#### Work request
Copy every line of the material below exactly.

------

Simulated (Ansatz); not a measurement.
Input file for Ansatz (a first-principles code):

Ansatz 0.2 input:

------

#### Response box
Simulated (Ansatz); not a measurement.
Input file for Ansatz (a first-principles code):

Ansatz 0.2 input:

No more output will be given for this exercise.